───── Excerpted records ─────

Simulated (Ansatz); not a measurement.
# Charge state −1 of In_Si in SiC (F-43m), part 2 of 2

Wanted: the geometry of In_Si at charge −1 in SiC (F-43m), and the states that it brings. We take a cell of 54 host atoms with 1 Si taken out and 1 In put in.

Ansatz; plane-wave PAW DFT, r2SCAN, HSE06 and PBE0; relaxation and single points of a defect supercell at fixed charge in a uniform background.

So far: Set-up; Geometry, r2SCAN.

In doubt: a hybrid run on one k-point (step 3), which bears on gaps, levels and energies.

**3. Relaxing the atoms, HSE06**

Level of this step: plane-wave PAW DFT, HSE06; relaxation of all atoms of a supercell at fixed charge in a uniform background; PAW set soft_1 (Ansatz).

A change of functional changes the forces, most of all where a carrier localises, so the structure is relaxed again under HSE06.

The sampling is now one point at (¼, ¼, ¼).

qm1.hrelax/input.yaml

─────

### Work instruction
Everything in the records above should be written out again exactly.

### Solution
Simulated (Ansatz); not a measurement.
# Charge state −1 of In_Si in SiC (F-43m), part 2 of 2

Wanted: the geometry of In_Si at charge −1 in SiC (F-43m), and the states that it brings. We take a cell of 54 host atoms with 1 Si taken out and 1 In put in.

Ansatz; plane-wave PAW DFT, r2SCAN, HSE06 and PBE0; relaxation and single points of a defect supercell at fixed charge in a uniform background.

So far: Set-up; Geometry, r2SCAN.

In doubt: a hybrid run on one k-point (step 3), which bears on gaps, levels and energies.

**3. Relaxing the atoms, HSE06**

Level of this step: plane-wave PAW DFT, HSE06; relaxation of all atoms of a supercell at fixed charge in a uniform background; PAW set soft_1 (Ansatz).

A change of functional changes the forces, most of all where a carrier localises, so the structure is relaxed again under HSE06.

The sampling is now one point at (¼, ¼, ¼).

qm1.hrelax/input.yaml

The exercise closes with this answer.